→ DATA SECTION:
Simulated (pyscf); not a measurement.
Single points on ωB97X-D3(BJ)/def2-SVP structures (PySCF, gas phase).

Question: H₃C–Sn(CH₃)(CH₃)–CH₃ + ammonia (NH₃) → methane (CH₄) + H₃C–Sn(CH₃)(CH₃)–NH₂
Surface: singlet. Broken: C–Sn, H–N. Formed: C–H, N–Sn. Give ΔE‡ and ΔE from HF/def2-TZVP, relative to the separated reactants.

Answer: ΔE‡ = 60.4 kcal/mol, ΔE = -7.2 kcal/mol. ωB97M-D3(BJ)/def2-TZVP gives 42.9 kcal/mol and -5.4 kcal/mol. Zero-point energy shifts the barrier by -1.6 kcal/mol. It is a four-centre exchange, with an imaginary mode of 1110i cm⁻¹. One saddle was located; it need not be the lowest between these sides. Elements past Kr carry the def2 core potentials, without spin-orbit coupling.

→ REQUIRED ACTION: Only the lines from the beginning of the listing through the line containing "Surface: singlet. Broken: C–Sn, H–N." are wanted, each restated word for word.

→ EXERCISE RESULT:
Simulated (pyscf); not a measurement.
Single points on ωB97X-D3(BJ)/def2-SVP structures (PySCF, gas phase).

Question: H₃C–Sn(CH₃)(CH₃)–CH₃ + ammonia (NH₃) → methane (CH₄) + H₃C–Sn(CH₃)(CH₃)–NH₂
Surface: singlet. Broken: C–Sn, H–N. Formed: C–H, N–Sn. Give ΔE‡ and ΔE from HF/def2-TZVP, relative to the separated reactants.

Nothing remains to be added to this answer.